» WORK ORDER:
Restate the records below word for word, leaving nothing out.

» DATA FOR ANALYSIS:
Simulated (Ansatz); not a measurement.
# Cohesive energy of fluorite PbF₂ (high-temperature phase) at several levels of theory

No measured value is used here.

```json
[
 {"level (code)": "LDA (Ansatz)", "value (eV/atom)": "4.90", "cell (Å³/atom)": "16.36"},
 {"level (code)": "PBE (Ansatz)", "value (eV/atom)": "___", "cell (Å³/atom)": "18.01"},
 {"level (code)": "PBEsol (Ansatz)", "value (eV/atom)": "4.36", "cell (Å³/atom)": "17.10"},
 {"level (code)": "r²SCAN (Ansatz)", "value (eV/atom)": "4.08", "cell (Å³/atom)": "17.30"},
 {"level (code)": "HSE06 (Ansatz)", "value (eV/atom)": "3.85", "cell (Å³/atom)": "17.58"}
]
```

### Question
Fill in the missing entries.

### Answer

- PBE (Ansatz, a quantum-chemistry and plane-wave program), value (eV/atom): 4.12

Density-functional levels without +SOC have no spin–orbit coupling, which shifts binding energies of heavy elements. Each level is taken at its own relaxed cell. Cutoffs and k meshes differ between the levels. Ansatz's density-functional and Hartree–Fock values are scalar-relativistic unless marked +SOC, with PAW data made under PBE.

» YOUR RESPONSE:
Simulated (Ansatz); not a measurement.
# Cohesive energy of fluorite PbF₂ (high-temperature phase) at several levels of theory

No measured value is used here.

```json
[
 {"level (code)": "LDA (Ansatz)", "value (eV/atom)": "4.90", "cell (Å³/atom)": "16.36"},
 {"level (code)": "PBE (Ansatz)", "value (eV/atom)": "___", "cell (Å³/atom)": "18.01"},
 {"level (code)": "PBEsol (Ansatz)", "value (eV/atom)": "4.36", "cell (Å³/atom)": "17.10"},
 {"level (code)": "r²SCAN (Ansatz)", "value (eV/atom)": "4.08", "cell (Å³/atom)": "17.30"},
 {"level (code)": "HSE06 (Ansatz)", "value (eV/atom)": "3.85", "cell (Å³/atom)": "17.58"}
]
```

### Question
Fill in the missing entries.

### Answer

- PBE (Ansatz, a quantum-chemistry and plane-wave program), value (eV/atom): 4.12

Density-functional levels without +SOC have no spin–orbit coupling, which shifts binding energies of heavy elements. Each level is taken at its own relaxed cell. Cutoffs and k meshes differ between the levels. Ansatz's density-functional and Hartree–Fock values are scalar-relativistic unless marked +SOC, with PAW data made under PBE.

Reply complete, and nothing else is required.